DATA PROVIDED:
━━━

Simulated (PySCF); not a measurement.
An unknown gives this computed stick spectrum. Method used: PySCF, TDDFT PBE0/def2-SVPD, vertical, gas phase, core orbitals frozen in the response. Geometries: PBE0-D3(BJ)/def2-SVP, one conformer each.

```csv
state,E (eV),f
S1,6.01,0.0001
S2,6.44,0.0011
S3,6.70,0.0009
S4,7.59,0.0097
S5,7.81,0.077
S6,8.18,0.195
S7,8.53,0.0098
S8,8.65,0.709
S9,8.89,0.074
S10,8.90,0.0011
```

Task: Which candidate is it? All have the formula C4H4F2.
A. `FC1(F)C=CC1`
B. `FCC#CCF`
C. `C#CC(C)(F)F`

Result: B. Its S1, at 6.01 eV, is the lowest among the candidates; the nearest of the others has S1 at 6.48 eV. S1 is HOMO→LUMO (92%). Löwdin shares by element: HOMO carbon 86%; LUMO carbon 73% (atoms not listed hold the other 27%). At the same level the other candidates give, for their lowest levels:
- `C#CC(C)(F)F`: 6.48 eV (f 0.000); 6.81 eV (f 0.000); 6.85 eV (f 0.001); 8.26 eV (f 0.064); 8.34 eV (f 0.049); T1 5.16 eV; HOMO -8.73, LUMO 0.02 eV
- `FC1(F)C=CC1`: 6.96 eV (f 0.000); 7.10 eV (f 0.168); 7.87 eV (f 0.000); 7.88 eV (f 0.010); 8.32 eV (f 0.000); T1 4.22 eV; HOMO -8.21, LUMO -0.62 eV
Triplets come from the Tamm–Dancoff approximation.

━━━

REQUIREMENT: Give back, verbatim, the lines from the top of the entries above through the line containing "LUMO -0.62 eV".

WRITTEN REPLY:
Simulated (PySCF); not a measurement.
An unknown gives this computed stick spectrum. Method used: PySCF, TDDFT PBE0/def2-SVPD, vertical, gas phase, core orbitals frozen in the response. Geometries: PBE0-D3(BJ)/def2-SVP, one conformer each.

```csv
state,E (eV),f
S1,6.01,0.0001
S2,6.44,0.0011
S3,6.70,0.0009
S4,7.59,0.0097
S5,7.81,0.077
S6,8.18,0.195
S7,8.53,0.0098
S8,8.65,0.709
S9,8.89,0.074
S10,8.90,0.0011
```

Task: Which candidate is it? All have the formula C4H4F2.
A. `FC1(F)C=CC1`
B. `FCC#CCF`
C. `C#CC(C)(F)F`

Result: B. Its S1, at 6.01 eV, is the lowest among the candidates; the nearest of the others has S1 at 6.48 eV. S1 is HOMO→LUMO (92%). Löwdin shares by element: HOMO carbon 86%; LUMO carbon 73% (atoms not listed hold the other 27%). At the same level the other candidates give, for their lowest levels:
- `C#CC(C)(F)F`: 6.48 eV (f 0.000); 6.81 eV (f 0.000); 6.85 eV (f 0.001); 8.26 eV (f 0.064); 8.34 eV (f 0.049); T1 5.16 eV; HOMO -8.73, LUMO 0.02 eV
- `FC1(F)C=CC1`: 6.96 eV (f 0.000); 7.10 eV (f 0.168); 7.87 eV (f 0.000); 7.88 eV (f 0.010); 8.32 eV (f 0.000); T1 4.22 eV; HOMO -8.21, LUMO -0.62 eV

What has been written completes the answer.